§ Available data
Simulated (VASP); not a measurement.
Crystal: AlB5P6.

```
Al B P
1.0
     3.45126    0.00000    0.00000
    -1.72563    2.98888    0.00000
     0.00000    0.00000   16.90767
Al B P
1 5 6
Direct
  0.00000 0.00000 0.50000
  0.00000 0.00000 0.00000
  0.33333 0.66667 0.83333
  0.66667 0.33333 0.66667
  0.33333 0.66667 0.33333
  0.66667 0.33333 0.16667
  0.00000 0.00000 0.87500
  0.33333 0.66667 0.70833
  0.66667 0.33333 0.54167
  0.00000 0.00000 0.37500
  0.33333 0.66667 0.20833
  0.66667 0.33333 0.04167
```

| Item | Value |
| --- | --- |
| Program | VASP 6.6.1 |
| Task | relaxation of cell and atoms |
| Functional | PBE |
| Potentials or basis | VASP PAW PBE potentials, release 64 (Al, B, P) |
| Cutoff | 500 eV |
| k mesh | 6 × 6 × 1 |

§ Work instruction
Each line of the material above must be retyped precisely.

§ Exercise output
Simulated (VASP); not a measurement.
Crystal: AlB5P6.

```
Al B P
1.0
     3.45126    0.00000    0.00000
    -1.72563    2.98888    0.00000
     0.00000    0.00000   16.90767
Al B P
1 5 6
Direct
  0.00000 0.00000 0.50000
  0.00000 0.00000 0.00000
  0.33333 0.66667 0.83333
  0.66667 0.33333 0.66667
  0.33333 0.66667 0.33333
  0.66667 0.33333 0.16667
  0.00000 0.00000 0.87500
  0.33333 0.66667 0.70833
  0.66667 0.33333 0.54167
  0.00000 0.00000 0.37500
  0.33333 0.66667 0.20833
  0.66667 0.33333 0.04167
```

| Item | Value |
| --- | --- |
| Program | VASP 6.6.1 |
| Task | relaxation of cell and atoms |
| Functional | PBE |
| Potentials or basis | VASP PAW PBE potentials, release 64 (Al, B, P) |
| Cutoff | 500 eV |
| k mesh | 6 × 6 × 1 |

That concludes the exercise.